• • • •

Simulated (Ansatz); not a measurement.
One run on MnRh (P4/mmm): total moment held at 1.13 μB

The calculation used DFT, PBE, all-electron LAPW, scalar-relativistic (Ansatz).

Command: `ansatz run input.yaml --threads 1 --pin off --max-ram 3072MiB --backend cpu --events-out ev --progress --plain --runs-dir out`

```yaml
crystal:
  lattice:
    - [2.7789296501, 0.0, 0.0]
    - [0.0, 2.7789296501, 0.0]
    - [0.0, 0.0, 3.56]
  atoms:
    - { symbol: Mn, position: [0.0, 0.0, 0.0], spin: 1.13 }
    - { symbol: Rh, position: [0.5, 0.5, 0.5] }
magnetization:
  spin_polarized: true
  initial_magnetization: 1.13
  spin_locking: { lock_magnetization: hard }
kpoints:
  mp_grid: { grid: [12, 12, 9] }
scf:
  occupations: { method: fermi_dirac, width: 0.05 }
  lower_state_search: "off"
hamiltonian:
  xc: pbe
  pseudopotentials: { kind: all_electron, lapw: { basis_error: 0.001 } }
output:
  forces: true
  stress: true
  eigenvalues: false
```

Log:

• • • •

Print, please, the lines above from the very first through the one that holds "The calculation used", both included, word for word and with nothing else.

Simulated (Ansatz); not a measurement.
One run on MnRh (P4/mmm): total moment held at 1.13 μB

The calculation used DFT, PBE, all-electron LAPW, scalar-relativistic (Ansatz).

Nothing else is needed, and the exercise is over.